== Data extract ==
▬▬▬▬▬▬
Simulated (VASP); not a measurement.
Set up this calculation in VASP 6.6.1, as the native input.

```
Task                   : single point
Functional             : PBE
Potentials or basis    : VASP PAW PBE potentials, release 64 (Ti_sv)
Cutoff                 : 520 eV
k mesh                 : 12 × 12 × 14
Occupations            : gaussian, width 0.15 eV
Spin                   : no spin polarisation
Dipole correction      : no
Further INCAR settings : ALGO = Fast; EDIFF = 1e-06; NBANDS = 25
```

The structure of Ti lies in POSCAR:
▬▬▬▬▬▬

== Assignment ==
Return the material above in full, word for word.

== Written response ==
Simulated (VASP); not a measurement.
Set up this calculation in VASP 6.6.1, as the native input.

```
Task                   : single point
Functional             : PBE
Potentials or basis    : VASP PAW PBE potentials, release 64 (Ti_sv)
Cutoff                 : 520 eV
k mesh                 : 12 × 12 × 14
Occupations            : gaussian, width 0.15 eV
Spin                   : no spin polarisation
Dipole correction      : no
Further INCAR settings : ALGO = Fast; EDIFF = 1e-06; NBANDS = 25
```

The structure of Ti lies in POSCAR:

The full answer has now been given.